From the top of the records below, return each line exactly, ending with the line that contains "Numerical settings: plane-wave".

### Entries supplied

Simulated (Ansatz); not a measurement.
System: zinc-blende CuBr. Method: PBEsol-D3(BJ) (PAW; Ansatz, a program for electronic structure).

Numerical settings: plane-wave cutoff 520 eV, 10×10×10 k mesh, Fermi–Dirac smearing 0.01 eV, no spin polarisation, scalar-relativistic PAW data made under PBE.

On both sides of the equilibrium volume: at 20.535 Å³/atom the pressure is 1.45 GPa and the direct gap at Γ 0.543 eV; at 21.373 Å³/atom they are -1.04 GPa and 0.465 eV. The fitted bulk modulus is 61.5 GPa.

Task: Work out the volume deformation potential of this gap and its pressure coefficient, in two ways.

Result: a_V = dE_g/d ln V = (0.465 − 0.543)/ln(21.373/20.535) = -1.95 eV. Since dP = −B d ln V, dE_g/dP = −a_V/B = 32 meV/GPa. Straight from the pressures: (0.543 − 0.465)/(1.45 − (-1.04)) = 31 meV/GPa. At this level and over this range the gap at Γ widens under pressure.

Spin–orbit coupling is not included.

######

* Response box
Simulated (Ansatz); not a measurement.
System: zinc-blende CuBr. Method: PBEsol-D3(BJ) (PAW; Ansatz, a program for electronic structure).

Numerical settings: plane-wave cutoff 520 eV, 10×10×10 k mesh, Fermi–Dirac smearing 0.01 eV, no spin polarisation, scalar-relativistic PAW data made under PBE.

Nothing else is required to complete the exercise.